Entries supplied:
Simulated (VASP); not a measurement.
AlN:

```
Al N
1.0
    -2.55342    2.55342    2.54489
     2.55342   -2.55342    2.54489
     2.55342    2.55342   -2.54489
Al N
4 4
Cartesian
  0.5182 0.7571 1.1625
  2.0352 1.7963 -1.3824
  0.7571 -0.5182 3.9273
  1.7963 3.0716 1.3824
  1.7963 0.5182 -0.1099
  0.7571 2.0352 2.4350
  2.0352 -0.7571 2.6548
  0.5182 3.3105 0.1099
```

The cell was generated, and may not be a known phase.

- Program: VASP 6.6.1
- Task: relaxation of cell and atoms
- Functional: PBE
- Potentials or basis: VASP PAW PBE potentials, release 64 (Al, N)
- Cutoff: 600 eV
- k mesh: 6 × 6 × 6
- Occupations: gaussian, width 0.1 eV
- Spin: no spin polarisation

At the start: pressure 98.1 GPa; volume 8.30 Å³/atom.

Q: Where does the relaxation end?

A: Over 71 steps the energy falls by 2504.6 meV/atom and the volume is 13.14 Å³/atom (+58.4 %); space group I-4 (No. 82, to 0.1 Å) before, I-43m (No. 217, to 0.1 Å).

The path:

Activity: Start with the first line. Please copy exactly each line of the listing through the one with "- k mesh: 6 × 6 × 6", including it.

Solution:
Simulated (VASP); not a measurement.
AlN:

```
Al N
1.0
    -2.55342    2.55342    2.54489
     2.55342   -2.55342    2.54489
     2.55342    2.55342   -2.54489
Al N
4 4
Cartesian
  0.5182 0.7571 1.1625
  2.0352 1.7963 -1.3824
  0.7571 -0.5182 3.9273
  1.7963 3.0716 1.3824
  1.7963 0.5182 -0.1099
  0.7571 2.0352 2.4350
  2.0352 -0.7571 2.6548
  0.5182 3.3105 0.1099
```

The cell was generated, and may not be a known phase.

- Program: VASP 6.6.1
- Task: relaxation of cell and atoms
- Functional: PBE
- Potentials or basis: VASP PAW PBE potentials, release 64 (Al, N)
- Cutoff: 600 eV
- k mesh: 6 × 6 × 6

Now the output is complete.